Task item:
What you output should match the data below exactly.

Record set:
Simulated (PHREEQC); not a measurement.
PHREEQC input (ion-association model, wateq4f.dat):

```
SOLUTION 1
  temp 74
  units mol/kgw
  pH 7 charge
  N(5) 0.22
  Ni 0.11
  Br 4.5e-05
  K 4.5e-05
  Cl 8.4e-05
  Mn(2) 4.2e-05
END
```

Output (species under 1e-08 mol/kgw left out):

Response box:
Simulated (PHREEQC); not a measurement.
PHREEQC input (ion-association model, wateq4f.dat):

```
SOLUTION 1
  temp 74
  units mol/kgw
  pH 7 charge
  N(5) 0.22
  Ni 0.11
  Br 4.5e-05
  K 4.5e-05
  Cl 8.4e-05
  Mn(2) 4.2e-05
END
```

Output (species under 1e-08 mol/kgw left out):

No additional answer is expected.